→ ASSIGNMENT: Reproduce the records exactly through the line with "# Ansatz 0.2.0, vacancy".

→ DATASET CONTENT:
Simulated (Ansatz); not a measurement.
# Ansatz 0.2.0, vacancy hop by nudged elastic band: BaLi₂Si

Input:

→ EXERCISE RESPONSE:
Simulated (Ansatz); not a measurement.
# Ansatz 0.2.0, vacancy hop by nudged elastic band: BaLi₂Si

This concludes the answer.